----------

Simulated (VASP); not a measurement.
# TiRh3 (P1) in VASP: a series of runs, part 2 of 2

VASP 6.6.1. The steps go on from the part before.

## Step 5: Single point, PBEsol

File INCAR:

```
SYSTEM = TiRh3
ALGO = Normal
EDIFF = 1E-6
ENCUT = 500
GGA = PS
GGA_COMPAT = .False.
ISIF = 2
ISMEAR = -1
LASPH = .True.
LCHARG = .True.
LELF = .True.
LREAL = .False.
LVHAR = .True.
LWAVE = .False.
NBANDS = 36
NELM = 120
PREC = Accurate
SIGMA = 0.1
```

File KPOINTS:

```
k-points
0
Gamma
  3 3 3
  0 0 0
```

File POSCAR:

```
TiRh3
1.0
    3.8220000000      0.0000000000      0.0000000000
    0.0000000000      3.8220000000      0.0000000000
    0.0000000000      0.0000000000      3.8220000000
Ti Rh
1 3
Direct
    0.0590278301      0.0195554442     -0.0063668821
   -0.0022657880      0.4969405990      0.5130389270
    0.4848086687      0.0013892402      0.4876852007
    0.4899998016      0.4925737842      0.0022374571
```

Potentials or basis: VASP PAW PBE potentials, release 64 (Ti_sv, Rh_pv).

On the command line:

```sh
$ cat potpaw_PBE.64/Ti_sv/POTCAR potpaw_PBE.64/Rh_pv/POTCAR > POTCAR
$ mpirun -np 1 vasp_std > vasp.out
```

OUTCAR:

----------

### Required action
From the first line of the listing above through the line that contains "Potentials or basis: VASP", set down each line without alteration, and nothing else.

### Worked solution
Simulated (VASP); not a measurement.
# TiRh3 (P1) in VASP: a series of runs, part 2 of 2

VASP 6.6.1. The steps go on from the part before.

## Step 5: Single point, PBEsol

File INCAR:

```
SYSTEM = TiRh3
ALGO = Normal
EDIFF = 1E-6
ENCUT = 500
GGA = PS
GGA_COMPAT = .False.
ISIF = 2
ISMEAR = -1
LASPH = .True.
LCHARG = .True.
LELF = .True.
LREAL = .False.
LVHAR = .True.
LWAVE = .False.
NBANDS = 36
NELM = 120
PREC = Accurate
SIGMA = 0.1
```

File KPOINTS:

```
k-points
0
Gamma
  3 3 3
  0 0 0
```

File POSCAR:

```
TiRh3
1.0
    3.8220000000      0.0000000000      0.0000000000
    0.0000000000      3.8220000000      0.0000000000
    0.0000000000      0.0000000000      3.8220000000
Ti Rh
1 3
Direct
    0.0590278301      0.0195554442     -0.0063668821
   -0.0022657880      0.4969405990      0.5130389270
    0.4848086687      0.0013892402      0.4876852007
    0.4899998016      0.4925737842      0.0022374571
```

Potentials or basis: VASP PAW PBE potentials, release 64 (Ti_sv, Rh_pv).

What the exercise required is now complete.